### Activity:
Retype word for word the lines of the data below, from the first to the one bearing "Method: LDA; plane", with that one included.

### Recorded information:
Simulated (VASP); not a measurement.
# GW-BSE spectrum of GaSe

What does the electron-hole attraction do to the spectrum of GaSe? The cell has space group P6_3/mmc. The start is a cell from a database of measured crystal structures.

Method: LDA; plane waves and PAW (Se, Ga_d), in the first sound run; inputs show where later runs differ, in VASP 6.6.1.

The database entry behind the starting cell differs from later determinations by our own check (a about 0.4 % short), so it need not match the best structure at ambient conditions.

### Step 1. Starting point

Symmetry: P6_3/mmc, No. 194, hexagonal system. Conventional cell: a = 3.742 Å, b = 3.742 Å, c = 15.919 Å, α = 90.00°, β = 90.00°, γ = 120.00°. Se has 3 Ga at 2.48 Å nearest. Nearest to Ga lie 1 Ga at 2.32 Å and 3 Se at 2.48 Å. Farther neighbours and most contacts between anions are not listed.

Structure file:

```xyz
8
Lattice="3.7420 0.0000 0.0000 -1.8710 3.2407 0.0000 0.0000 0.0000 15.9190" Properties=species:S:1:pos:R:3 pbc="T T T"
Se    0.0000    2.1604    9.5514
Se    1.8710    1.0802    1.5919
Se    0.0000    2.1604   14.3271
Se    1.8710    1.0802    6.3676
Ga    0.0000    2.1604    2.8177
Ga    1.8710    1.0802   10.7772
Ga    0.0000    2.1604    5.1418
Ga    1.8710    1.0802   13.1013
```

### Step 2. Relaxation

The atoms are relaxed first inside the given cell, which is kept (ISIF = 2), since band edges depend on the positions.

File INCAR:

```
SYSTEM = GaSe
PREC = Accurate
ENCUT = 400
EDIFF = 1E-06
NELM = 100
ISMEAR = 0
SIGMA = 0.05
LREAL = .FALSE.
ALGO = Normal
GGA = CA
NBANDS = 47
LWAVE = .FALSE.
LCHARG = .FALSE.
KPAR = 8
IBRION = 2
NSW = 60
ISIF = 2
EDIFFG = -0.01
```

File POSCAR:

### Your response:
Simulated (VASP); not a measurement.
# GW-BSE spectrum of GaSe

What does the electron-hole attraction do to the spectrum of GaSe? The cell has space group P6_3/mmc. The start is a cell from a database of measured crystal structures.

Method: LDA; plane waves and PAW (Se, Ga_d), in the first sound run; inputs show where later runs differ, in VASP 6.6.1.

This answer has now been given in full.